### SOURCE INFORMATION
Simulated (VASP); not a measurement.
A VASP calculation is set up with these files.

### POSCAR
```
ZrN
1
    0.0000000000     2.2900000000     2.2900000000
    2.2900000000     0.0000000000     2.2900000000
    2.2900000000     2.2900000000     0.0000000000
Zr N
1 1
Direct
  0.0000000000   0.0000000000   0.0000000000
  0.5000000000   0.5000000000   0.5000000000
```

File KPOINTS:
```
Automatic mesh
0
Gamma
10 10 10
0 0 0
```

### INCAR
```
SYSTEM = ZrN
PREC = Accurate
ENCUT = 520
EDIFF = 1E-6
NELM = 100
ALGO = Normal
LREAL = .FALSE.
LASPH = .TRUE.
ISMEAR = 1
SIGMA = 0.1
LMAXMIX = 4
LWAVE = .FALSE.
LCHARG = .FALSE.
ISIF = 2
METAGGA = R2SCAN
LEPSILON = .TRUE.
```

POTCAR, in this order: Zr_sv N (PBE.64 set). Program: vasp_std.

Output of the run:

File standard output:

### ASSIGNMENT
Please, from the material above, copy only the lines from the line with "A VASP calculation" up to and including the line with "Output of the", exactly as written.

### WRITTEN SOLUTION
A VASP calculation is set up with these files.

### POSCAR
```
ZrN
1
    0.0000000000     2.2900000000     2.2900000000
    2.2900000000     0.0000000000     2.2900000000
    2.2900000000     2.2900000000     0.0000000000
Zr N
1 1
Direct
  0.0000000000   0.0000000000   0.0000000000
  0.5000000000   0.5000000000   0.5000000000
```

File KPOINTS:
```
Automatic mesh
0
Gamma
10 10 10
0 0 0
```

### INCAR
```
SYSTEM = ZrN
PREC = Accurate
ENCUT = 520
EDIFF = 1E-6
NELM = 100
ALGO = Normal
LREAL = .FALSE.
LASPH = .TRUE.
ISMEAR = 1
SIGMA = 0.1
LMAXMIX = 4
LWAVE = .FALSE.
LCHARG = .FALSE.
ISIF = 2
METAGGA = R2SCAN
LEPSILON = .TRUE.
```

POTCAR, in this order: Zr_sv N (PBE.64 set). Program: vasp_std.

Output of the run:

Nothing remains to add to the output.